| Records shown |
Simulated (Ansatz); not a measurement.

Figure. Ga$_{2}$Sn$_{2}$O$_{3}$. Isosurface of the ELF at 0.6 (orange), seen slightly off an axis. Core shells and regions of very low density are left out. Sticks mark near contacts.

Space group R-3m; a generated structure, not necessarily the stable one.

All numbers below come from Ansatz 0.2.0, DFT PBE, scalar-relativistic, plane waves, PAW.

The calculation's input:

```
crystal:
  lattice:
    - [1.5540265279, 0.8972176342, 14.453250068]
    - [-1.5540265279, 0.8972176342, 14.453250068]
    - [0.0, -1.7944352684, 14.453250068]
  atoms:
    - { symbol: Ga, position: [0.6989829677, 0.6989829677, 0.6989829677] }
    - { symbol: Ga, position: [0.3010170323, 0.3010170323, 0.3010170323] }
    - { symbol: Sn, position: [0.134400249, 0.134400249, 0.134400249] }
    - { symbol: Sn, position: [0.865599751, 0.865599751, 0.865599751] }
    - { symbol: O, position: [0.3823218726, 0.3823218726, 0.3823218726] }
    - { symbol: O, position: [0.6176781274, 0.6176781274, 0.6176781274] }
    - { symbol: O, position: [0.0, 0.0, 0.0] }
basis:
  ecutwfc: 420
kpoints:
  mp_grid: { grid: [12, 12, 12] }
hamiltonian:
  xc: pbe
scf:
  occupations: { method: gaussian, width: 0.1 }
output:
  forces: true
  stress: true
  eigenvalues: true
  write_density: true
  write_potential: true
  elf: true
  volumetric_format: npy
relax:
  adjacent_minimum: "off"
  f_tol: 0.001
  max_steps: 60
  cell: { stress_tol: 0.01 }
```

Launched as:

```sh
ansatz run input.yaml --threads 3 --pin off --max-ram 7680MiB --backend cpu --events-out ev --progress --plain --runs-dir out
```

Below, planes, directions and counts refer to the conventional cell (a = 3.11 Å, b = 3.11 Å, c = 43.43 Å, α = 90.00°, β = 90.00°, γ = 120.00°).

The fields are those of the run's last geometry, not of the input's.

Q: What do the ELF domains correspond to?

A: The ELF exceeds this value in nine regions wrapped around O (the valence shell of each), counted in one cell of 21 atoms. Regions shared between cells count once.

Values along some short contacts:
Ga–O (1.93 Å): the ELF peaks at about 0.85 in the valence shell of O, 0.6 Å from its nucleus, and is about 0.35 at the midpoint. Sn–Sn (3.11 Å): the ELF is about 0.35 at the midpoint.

| Work item |
For this exercise, output exactly the lines above from the line with "The fields are" to the line with "Values along some", counting both, and leave out the rest.

| Reply |
The fields are those of the run's last geometry, not of the input's.

Q: What do the ELF domains correspond to?

A: The ELF exceeds this value in nine regions wrapped around O (the valence shell of each), counted in one cell of 21 atoms. Regions shared between cells count once.

Values along some short contacts:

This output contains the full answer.